• **Assignment**: Word for word, retype the first line of the records and every following line through the one containing "Method: Kohn-Sham DFT".

== Segment start ==

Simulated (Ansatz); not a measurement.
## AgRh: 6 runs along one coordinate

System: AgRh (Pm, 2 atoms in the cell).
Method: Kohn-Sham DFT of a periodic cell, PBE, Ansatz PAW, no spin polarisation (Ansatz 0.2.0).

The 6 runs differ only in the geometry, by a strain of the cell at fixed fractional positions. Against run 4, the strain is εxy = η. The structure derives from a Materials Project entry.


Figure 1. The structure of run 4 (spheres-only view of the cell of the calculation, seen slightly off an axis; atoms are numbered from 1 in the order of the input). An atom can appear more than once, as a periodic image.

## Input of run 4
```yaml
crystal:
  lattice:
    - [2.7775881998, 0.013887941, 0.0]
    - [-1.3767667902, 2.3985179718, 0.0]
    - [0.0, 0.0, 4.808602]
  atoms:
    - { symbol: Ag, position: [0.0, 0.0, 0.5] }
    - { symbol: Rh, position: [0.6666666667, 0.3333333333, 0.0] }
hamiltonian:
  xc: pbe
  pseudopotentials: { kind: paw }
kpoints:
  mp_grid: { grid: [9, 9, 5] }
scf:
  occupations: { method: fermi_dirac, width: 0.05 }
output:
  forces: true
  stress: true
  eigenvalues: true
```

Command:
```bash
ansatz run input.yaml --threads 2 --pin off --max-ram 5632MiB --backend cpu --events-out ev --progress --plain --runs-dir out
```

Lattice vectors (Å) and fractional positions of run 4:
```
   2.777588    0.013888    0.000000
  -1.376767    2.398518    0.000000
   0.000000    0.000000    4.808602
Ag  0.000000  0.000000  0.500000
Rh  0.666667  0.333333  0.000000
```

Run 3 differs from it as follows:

== Segment end ==

• **Written response**:
Simulated (Ansatz); not a measurement.
## AgRh: 6 runs along one coordinate

System: AgRh (Pm, 2 atoms in the cell).
Method: Kohn-Sham DFT of a periodic cell, PBE, Ansatz PAW, no spin polarisation (Ansatz 0.2.0).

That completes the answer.